►
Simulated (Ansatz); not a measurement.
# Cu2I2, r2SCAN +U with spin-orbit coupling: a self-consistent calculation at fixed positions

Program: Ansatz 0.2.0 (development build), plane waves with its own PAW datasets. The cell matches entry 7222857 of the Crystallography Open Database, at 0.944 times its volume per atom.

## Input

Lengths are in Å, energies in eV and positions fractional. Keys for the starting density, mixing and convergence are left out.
◄

Would you set down, word for word, the lines from the opening of the entries above through the line with "# Cu2I2, r2SCAN", both included, and no others?

• **Written solution**:
Simulated (Ansatz); not a measurement.
# Cu2I2, r2SCAN +U with spin-orbit coupling: a self-consistent calculation at fixed positions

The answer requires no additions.